Data:
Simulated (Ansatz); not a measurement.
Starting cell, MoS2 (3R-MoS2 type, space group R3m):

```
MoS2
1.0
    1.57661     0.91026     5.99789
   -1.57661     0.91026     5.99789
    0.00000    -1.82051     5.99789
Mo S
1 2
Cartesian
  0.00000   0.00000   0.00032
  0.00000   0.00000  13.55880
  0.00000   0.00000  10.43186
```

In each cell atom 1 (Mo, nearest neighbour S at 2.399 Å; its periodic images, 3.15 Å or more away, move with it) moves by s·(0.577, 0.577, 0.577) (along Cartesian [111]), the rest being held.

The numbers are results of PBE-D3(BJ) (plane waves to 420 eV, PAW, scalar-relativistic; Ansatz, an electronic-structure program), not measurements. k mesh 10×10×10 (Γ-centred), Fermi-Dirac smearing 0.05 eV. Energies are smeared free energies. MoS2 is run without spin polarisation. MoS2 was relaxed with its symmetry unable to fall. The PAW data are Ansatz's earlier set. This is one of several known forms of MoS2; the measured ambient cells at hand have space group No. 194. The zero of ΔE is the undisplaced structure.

Task item: What is needed is an exact repetition of the lines from the first line of the records through the line containing "In each cell", both ends included, and nothing more.

Answer area:
Simulated (Ansatz); not a measurement.
Starting cell, MoS2 (3R-MoS2 type, space group R3m):

```
MoS2
1.0
    1.57661     0.91026     5.99789
   -1.57661     0.91026     5.99789
    0.00000    -1.82051     5.99789
Mo S
1 2
Cartesian
  0.00000   0.00000   0.00032
  0.00000   0.00000  13.55880
  0.00000   0.00000  10.43186
```

In each cell atom 1 (Mo, nearest neighbour S at 2.399 Å; its periodic images, 3.15 Å or more away, move with it) moves by s·(0.577, 0.577, 0.577) (along Cartesian [111]), the rest being held.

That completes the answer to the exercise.